Extracted data below:

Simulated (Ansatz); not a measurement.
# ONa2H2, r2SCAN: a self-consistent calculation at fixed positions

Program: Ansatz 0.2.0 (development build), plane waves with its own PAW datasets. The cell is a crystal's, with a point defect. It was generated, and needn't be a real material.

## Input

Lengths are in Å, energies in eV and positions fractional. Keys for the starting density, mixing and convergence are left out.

End of Extracted data.

**Work item:** Write down the full listing again, exactly.

**Answer section:**
Simulated (Ansatz); not a measurement.
# ONa2H2, r2SCAN: a self-consistent calculation at fixed positions

Program: Ansatz 0.2.0 (development build), plane waves with its own PAW datasets. The cell is a crystal's, with a point defect. It was generated, and needn't be a real material.

## Input

Lengths are in Å, energies in eV and positions fractional. Keys for the starting density, mixing and convergence are left out.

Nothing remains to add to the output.